********
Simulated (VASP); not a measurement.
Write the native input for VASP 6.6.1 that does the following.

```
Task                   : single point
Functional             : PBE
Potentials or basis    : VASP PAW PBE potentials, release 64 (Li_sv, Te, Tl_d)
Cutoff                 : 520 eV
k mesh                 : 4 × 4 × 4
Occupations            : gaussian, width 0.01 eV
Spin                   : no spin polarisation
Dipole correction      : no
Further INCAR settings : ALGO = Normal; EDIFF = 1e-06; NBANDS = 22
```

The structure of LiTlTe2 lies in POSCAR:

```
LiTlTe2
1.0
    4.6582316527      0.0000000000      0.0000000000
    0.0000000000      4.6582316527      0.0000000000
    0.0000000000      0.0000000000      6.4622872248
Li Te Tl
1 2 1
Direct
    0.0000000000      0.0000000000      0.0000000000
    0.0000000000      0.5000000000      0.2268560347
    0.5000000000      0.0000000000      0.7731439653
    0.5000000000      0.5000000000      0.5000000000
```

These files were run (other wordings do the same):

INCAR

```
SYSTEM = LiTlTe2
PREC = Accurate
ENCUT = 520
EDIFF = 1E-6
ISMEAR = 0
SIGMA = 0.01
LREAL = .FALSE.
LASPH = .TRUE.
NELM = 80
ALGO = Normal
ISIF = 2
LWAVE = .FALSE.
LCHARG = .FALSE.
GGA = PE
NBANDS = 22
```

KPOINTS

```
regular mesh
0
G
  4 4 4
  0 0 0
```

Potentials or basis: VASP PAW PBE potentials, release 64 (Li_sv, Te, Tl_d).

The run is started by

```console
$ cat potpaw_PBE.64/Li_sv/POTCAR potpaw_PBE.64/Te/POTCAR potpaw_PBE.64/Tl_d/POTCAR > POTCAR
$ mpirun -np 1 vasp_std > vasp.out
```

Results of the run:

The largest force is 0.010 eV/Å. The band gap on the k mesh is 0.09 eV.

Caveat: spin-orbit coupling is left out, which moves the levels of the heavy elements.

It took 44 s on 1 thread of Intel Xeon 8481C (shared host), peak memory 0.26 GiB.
********

Everything from the first line of the records above through the line containing "Caveat: spin-orbit coupling" should be restated word for word; leave out all other lines.

*Your response*:
Simulated (VASP); not a measurement.
Write the native input for VASP 6.6.1 that does the following.

```
Task                   : single point
Functional             : PBE
Potentials or basis    : VASP PAW PBE potentials, release 64 (Li_sv, Te, Tl_d)
Cutoff                 : 520 eV
k mesh                 : 4 × 4 × 4
Occupations            : gaussian, width 0.01 eV
Spin                   : no spin polarisation
Dipole correction      : no
Further INCAR settings : ALGO = Normal; EDIFF = 1e-06; NBANDS = 22
```

The structure of LiTlTe2 lies in POSCAR:

```
LiTlTe2
1.0
    4.6582316527      0.0000000000      0.0000000000
    0.0000000000      4.6582316527      0.0000000000
    0.0000000000      0.0000000000      6.4622872248
Li Te Tl
1 2 1
Direct
    0.0000000000      0.0000000000      0.0000000000
    0.0000000000      0.5000000000      0.2268560347
    0.5000000000      0.0000000000      0.7731439653
    0.5000000000      0.5000000000      0.5000000000
```

These files were run (other wordings do the same):

INCAR

```
SYSTEM = LiTlTe2
PREC = Accurate
ENCUT = 520
EDIFF = 1E-6
ISMEAR = 0
SIGMA = 0.01
LREAL = .FALSE.
LASPH = .TRUE.
NELM = 80
ALGO = Normal
ISIF = 2
LWAVE = .FALSE.
LCHARG = .FALSE.
GGA = PE
NBANDS = 22
```

KPOINTS

```
regular mesh
0
G
  4 4 4
  0 0 0
```

Potentials or basis: VASP PAW PBE potentials, release 64 (Li_sv, Te, Tl_d).

The run is started by

```console
$ cat potpaw_PBE.64/Li_sv/POTCAR potpaw_PBE.64/Te/POTCAR potpaw_PBE.64/Tl_d/POTCAR > POTCAR
$ mpirun -np 1 vasp_std > vasp.out
```

Results of the run:

The largest force is 0.010 eV/Å. The band gap on the k mesh is 0.09 eV.

Caveat: spin-orbit coupling is left out, which moves the levels of the heavy elements.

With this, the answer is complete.